==============================
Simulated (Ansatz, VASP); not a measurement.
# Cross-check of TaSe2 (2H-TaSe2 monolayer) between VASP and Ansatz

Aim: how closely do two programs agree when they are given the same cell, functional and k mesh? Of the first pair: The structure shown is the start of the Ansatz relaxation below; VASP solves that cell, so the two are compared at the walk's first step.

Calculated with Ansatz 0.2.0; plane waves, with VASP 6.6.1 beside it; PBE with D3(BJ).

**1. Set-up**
==============================

● Activity
Write out every line of the records exactly.

● Task response
Simulated (Ansatz, VASP); not a measurement.
# Cross-check of TaSe2 (2H-TaSe2 monolayer) between VASP and Ansatz

Aim: how closely do two programs agree when they are given the same cell, functional and k mesh? Of the first pair: The structure shown is the start of the Ansatz relaxation below; VASP solves that cell, so the two are compared at the walk's first step.

Calculated with Ansatz 0.2.0; plane waves, with VASP 6.6.1 beside it; PBE with D3(BJ).

**1. Set-up**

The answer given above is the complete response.